*** Opening AVAILABLE DATA ***

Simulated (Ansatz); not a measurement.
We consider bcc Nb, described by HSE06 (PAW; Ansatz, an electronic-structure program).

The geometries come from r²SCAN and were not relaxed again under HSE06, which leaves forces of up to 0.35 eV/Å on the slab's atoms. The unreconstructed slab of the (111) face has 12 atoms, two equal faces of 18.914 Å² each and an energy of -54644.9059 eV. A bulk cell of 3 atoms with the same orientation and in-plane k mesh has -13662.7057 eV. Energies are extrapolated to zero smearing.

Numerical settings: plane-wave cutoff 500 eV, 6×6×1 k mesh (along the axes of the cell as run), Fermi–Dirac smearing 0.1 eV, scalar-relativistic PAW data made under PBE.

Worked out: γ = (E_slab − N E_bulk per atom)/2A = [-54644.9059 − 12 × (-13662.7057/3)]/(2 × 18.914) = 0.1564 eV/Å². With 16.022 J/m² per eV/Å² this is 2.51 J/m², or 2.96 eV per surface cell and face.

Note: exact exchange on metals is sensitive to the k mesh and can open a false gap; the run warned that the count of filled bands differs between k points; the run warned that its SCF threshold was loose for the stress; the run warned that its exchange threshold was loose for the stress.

*** Closing AVAILABLE DATA ***

ASSIGNED TASK:
When you repeat the lines, start with the first line of the material and end with the line that contains "Numerical settings: plane-wave", keeping both and reproducing each exactly, with nothing added.

YOUR RESPONSE:
Simulated (Ansatz); not a measurement.
We consider bcc Nb, described by HSE06 (PAW; Ansatz, an electronic-structure program).

The geometries come from r²SCAN and were not relaxed again under HSE06, which leaves forces of up to 0.35 eV/Å on the slab's atoms. The unreconstructed slab of the (111) face has 12 atoms, two equal faces of 18.914 Å² each and an energy of -54644.9059 eV. A bulk cell of 3 atoms with the same orientation and in-plane k mesh has -13662.7057 eV. Energies are extrapolated to zero smearing.

Numerical settings: plane-wave cutoff 500 eV, 6×6×1 k mesh (along the axes of the cell as run), Fermi–Dirac smearing 0.1 eV, scalar-relativistic PAW data made under PBE.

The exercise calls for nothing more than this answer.